[REQUIRED ACTION] The entries that follow include a run beginning at the line with "Problem. What belongs in the blanks?" and ending at the line with "- x(Li) = 0.667, 3 atoms, P-3m1, mixing"; restate that run word for word and leave the rest out.

[INFORMATION SHOWN]
####
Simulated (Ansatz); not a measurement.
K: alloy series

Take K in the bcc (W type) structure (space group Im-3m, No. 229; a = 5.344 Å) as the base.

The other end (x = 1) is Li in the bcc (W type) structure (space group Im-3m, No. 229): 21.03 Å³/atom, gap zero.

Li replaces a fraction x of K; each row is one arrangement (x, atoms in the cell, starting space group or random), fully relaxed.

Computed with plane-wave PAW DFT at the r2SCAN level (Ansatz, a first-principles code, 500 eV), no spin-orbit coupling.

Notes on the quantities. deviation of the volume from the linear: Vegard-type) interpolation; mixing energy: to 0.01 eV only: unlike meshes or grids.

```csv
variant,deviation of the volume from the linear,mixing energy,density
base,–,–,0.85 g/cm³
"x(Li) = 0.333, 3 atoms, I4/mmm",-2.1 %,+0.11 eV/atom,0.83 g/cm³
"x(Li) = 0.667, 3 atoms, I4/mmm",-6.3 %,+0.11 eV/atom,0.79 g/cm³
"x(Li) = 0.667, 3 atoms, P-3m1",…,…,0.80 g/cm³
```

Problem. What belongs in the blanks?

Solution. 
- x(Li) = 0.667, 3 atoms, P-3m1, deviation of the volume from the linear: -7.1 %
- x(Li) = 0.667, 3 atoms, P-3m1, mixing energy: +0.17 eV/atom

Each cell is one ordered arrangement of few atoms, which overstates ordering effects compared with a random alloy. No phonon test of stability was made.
####

[RESPONSE BOX]
Problem. What belongs in the blanks?

Solution. 
- x(Li) = 0.667, 3 atoms, P-3m1, deviation of the volume from the linear: -7.1 %
- x(Li) = 0.667, 3 atoms, P-3m1, mixing energy: +0.17 eV/atom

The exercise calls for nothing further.